_Action item_: Everything from the first line of the material below through the line containing "- Total spin moment of the cell: about 0.0 μB" must be retyped exactly, and nothing past it.

================
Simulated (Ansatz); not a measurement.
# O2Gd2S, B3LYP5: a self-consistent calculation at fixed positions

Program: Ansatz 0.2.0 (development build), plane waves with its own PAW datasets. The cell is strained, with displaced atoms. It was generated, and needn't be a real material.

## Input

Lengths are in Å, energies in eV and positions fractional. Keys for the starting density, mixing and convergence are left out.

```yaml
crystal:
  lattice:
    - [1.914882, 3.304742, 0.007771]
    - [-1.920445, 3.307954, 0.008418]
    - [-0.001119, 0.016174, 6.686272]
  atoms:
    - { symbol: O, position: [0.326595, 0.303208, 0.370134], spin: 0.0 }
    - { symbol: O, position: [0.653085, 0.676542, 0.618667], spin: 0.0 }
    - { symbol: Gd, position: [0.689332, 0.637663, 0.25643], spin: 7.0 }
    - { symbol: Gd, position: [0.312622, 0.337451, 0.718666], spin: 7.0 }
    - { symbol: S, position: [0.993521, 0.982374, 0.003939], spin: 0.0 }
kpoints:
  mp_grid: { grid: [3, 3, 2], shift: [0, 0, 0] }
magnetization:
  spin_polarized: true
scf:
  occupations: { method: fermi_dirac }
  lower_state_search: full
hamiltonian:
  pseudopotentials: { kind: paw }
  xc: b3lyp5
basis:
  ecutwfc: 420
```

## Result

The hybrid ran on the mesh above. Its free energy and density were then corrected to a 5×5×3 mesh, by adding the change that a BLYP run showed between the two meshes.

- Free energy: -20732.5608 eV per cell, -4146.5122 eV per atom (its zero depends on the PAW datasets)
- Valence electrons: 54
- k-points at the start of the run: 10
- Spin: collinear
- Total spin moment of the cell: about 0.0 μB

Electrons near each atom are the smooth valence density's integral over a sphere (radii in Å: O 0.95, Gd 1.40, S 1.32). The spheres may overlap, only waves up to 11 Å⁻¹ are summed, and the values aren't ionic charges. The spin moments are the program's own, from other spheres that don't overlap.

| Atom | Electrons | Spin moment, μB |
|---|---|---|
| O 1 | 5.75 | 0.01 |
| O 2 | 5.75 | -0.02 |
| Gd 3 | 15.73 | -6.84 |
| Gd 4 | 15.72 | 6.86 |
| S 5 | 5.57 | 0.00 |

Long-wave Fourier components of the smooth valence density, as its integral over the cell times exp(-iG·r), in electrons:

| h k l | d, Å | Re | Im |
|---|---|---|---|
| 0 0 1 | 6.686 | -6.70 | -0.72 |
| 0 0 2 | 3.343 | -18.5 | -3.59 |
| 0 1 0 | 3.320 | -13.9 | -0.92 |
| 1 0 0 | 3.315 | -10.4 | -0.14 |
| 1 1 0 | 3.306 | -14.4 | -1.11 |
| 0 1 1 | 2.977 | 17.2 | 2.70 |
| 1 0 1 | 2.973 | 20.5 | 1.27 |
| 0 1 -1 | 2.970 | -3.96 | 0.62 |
================

_Reply_:
Simulated (Ansatz); not a measurement.
# O2Gd2S, B3LYP5: a self-consistent calculation at fixed positions

Program: Ansatz 0.2.0 (development build), plane waves with its own PAW datasets. The cell is strained, with displaced atoms. It was generated, and needn't be a real material.

## Input

Lengths are in Å, energies in eV and positions fractional. Keys for the starting density, mixing and convergence are left out.

```yaml
crystal:
  lattice:
    - [1.914882, 3.304742, 0.007771]
    - [-1.920445, 3.307954, 0.008418]
    - [-0.001119, 0.016174, 6.686272]
  atoms:
    - { symbol: O, position: [0.326595, 0.303208, 0.370134], spin: 0.0 }
    - { symbol: O, position: [0.653085, 0.676542, 0.618667], spin: 0.0 }
    - { symbol: Gd, position: [0.689332, 0.637663, 0.25643], spin: 7.0 }
    - { symbol: Gd, position: [0.312622, 0.337451, 0.718666], spin: 7.0 }
    - { symbol: S, position: [0.993521, 0.982374, 0.003939], spin: 0.0 }
kpoints:
  mp_grid: { grid: [3, 3, 2], shift: [0, 0, 0] }
magnetization:
  spin_polarized: true
scf:
  occupations: { method: fermi_dirac }
  lower_state_search: full
hamiltonian:
  pseudopotentials: { kind: paw }
  xc: b3lyp5
basis:
  ecutwfc: 420
```

## Result

The hybrid ran on the mesh above. Its free energy and density were then corrected to a 5×5×3 mesh, by adding the change that a BLYP run showed between the two meshes.

- Free energy: -20732.5608 eV per cell, -4146.5122 eV per atom (its zero depends on the PAW datasets)
- Valence electrons: 54
- k-points at the start of the run: 10
- Spin: collinear
- Total spin moment of the cell: about 0.0 μB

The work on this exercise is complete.